:: Work task ::
Reproduce the listing verbatim through the line with "Aim: see how".

Start of Block

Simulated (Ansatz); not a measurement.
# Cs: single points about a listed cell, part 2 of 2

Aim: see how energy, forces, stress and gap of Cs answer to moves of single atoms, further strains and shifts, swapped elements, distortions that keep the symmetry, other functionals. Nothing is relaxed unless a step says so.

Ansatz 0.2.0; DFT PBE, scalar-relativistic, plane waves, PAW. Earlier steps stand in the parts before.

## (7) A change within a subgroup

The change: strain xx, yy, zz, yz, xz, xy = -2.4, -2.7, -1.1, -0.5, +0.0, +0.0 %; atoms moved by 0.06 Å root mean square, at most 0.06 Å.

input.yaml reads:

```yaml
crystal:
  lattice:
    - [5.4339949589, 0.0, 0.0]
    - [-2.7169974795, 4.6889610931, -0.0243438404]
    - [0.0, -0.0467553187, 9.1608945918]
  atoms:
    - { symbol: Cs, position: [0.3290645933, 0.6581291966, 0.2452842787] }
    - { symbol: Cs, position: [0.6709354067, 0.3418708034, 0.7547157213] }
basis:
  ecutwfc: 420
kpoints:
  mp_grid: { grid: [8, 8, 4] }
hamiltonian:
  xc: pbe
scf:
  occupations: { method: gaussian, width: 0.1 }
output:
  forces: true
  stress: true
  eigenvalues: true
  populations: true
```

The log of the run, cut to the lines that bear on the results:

End of Block

:: Written solution ::
Simulated (Ansatz); not a measurement.
# Cs: single points about a listed cell, part 2 of 2

Aim: see how energy, forces, stress and gap of Cs answer to moves of single atoms, further strains and shifts, swapped elements, distortions that keep the symmetry, other functionals. Nothing is relaxed unless a step says so.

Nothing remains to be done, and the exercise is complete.